• [WORK REQUEST]: All records below are to be set down exactly, each character intact.

• [DATA SHOWN]:
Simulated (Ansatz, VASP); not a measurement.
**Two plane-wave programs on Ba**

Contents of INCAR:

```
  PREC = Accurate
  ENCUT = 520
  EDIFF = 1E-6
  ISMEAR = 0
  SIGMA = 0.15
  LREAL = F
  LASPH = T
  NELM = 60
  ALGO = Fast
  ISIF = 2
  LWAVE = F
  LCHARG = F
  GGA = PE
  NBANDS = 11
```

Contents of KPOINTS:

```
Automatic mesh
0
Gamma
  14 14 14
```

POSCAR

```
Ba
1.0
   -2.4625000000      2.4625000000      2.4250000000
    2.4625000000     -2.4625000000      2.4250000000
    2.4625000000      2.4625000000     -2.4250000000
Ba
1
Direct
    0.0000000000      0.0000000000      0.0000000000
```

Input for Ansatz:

• [REPLY]:
Simulated (Ansatz, VASP); not a measurement.
**Two plane-wave programs on Ba**

Contents of INCAR:

```
  PREC = Accurate
  ENCUT = 520
  EDIFF = 1E-6
  ISMEAR = 0
  SIGMA = 0.15
  LREAL = F
  LASPH = T
  NELM = 60
  ALGO = Fast
  ISIF = 2
  LWAVE = F
  LCHARG = F
  GGA = PE
  NBANDS = 11
```

Contents of KPOINTS:

```
Automatic mesh
0
Gamma
  14 14 14
```

POSCAR

```
Ba
1.0
   -2.4625000000      2.4625000000      2.4250000000
    2.4625000000     -2.4625000000      2.4250000000
    2.4625000000      2.4625000000     -2.4250000000
Ba
1
Direct
    0.0000000000      0.0000000000      0.0000000000
```

Input for Ansatz:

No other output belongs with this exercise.